Brief:
Copy the entries exactly. Leave nothing out and add nothing.

Input data:

• • • • •

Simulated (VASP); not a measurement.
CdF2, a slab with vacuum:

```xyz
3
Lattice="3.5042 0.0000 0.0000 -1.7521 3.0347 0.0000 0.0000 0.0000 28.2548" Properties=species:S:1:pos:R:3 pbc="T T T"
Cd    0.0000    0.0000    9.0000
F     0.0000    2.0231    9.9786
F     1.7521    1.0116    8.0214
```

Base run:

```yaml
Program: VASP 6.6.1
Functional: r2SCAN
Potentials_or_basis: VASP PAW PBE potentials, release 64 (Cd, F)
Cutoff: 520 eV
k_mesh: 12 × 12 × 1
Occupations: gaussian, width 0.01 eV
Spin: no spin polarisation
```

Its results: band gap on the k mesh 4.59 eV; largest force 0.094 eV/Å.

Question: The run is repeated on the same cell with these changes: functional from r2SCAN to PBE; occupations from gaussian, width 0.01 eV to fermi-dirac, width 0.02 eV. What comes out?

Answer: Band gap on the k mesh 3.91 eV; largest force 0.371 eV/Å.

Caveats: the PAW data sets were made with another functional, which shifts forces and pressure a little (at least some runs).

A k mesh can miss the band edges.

• • • • •

Result:
Simulated (VASP); not a measurement.
CdF2, a slab with vacuum:

```xyz
3
Lattice="3.5042 0.0000 0.0000 -1.7521 3.0347 0.0000 0.0000 0.0000 28.2548" Properties=species:S:1:pos:R:3 pbc="T T T"
Cd    0.0000    0.0000    9.0000
F     0.0000    2.0231    9.9786
F     1.7521    1.0116    8.0214
```

Base run:

```yaml
Program: VASP 6.6.1
Functional: r2SCAN
Potentials_or_basis: VASP PAW PBE potentials, release 64 (Cd, F)
Cutoff: 520 eV
k_mesh: 12 × 12 × 1
Occupations: gaussian, width 0.01 eV
Spin: no spin polarisation
```

Its results: band gap on the k mesh 4.59 eV; largest force 0.094 eV/Å.

Question: The run is repeated on the same cell with these changes: functional from r2SCAN to PBE; occupations from gaussian, width 0.01 eV to fermi-dirac, width 0.02 eV. What comes out?

Answer: Band gap on the k mesh 3.91 eV; largest force 0.371 eV/Å.

Caveats: the PAW data sets were made with another functional, which shifts forces and pressure a little (at least some runs).

A k mesh can miss the band edges.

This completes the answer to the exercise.